* [DATA SECTION]
<<<<
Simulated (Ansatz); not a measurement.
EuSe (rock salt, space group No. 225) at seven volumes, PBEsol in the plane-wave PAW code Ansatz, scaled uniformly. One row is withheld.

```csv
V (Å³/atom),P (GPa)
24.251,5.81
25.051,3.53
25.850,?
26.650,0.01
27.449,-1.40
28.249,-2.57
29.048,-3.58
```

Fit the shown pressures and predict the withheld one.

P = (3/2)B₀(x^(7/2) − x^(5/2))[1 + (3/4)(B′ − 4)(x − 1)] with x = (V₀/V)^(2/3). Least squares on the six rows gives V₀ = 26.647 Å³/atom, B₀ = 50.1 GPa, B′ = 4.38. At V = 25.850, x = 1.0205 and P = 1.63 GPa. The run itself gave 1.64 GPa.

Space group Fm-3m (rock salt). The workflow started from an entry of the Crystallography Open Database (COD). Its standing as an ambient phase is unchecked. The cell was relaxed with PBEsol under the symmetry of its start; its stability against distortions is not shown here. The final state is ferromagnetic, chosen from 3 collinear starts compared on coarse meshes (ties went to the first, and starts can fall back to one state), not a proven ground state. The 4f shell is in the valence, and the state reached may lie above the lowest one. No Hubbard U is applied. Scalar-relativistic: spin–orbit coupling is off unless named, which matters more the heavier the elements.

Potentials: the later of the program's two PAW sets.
>>>>

* [REQUIREMENT] All lines from the top of the data through the line containing "Space group Fm-3m" need to be retyped exactly, and nothing more.

* [WRITTEN REPLY]
Simulated (Ansatz); not a measurement.
EuSe (rock salt, space group No. 225) at seven volumes, PBEsol in the plane-wave PAW code Ansatz, scaled uniformly. One row is withheld.

```csv
V (Å³/atom),P (GPa)
24.251,5.81
25.051,3.53
25.850,?
26.650,0.01
27.449,-1.40
28.249,-2.57
29.048,-3.58
```

Fit the shown pressures and predict the withheld one.

P = (3/2)B₀(x^(7/2) − x^(5/2))[1 + (3/4)(B′ − 4)(x − 1)] with x = (V₀/V)^(2/3). Least squares on the six rows gives V₀ = 26.647 Å³/atom, B₀ = 50.1 GPa, B′ = 4.38. At V = 25.850, x = 1.0205 and P = 1.63 GPa. The run itself gave 1.64 GPa.

Space group Fm-3m (rock salt). The workflow started from an entry of the Crystallography Open Database (COD). Its standing as an ambient phase is unchecked. The cell was relaxed with PBEsol under the symmetry of its start; its stability against distortions is not shown here. The final state is ferromagnetic, chosen from 3 collinear starts compared on coarse meshes (ties went to the first, and starts can fall back to one state), not a proven ground state. The 4f shell is in the valence, and the state reached may lie above the lowest one. No Hubbard U is applied. Scalar-relativistic: spin–orbit coupling is off unless named, which matters more the heavier the elements.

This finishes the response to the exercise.